*** INPUT DATA ***

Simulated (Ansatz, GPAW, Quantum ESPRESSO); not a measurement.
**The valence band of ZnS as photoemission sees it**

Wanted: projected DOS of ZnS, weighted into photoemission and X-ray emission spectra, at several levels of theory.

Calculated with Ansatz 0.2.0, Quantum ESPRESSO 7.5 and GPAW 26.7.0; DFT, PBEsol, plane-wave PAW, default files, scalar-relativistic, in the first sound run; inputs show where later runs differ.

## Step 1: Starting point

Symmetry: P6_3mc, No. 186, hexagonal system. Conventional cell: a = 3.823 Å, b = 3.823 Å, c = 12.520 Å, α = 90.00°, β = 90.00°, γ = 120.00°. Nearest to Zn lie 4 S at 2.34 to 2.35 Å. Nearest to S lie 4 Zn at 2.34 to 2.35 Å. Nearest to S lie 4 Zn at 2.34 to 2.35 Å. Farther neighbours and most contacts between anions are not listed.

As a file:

*** End of INPUT DATA ***

# REQUIREMENT:
Please reproduce all of the records exactly as they stand.

# WORKED SOLUTION:
Simulated (Ansatz, GPAW, Quantum ESPRESSO); not a measurement.
**The valence band of ZnS as photoemission sees it**

Wanted: projected DOS of ZnS, weighted into photoemission and X-ray emission spectra, at several levels of theory.

Calculated with Ansatz 0.2.0, Quantum ESPRESSO 7.5 and GPAW 26.7.0; DFT, PBEsol, plane-wave PAW, default files, scalar-relativistic, in the first sound run; inputs show where later runs differ.

## Step 1: Starting point

Symmetry: P6_3mc, No. 186, hexagonal system. Conventional cell: a = 3.823 Å, b = 3.823 Å, c = 12.520 Å, α = 90.00°, β = 90.00°, γ = 120.00°. Nearest to Zn lie 4 S at 2.34 to 2.35 Å. Nearest to S lie 4 Zn at 2.34 to 2.35 Å. Nearest to S lie 4 Zn at 2.34 to 2.35 Å. Farther neighbours and most contacts between anions are not listed.

As a file:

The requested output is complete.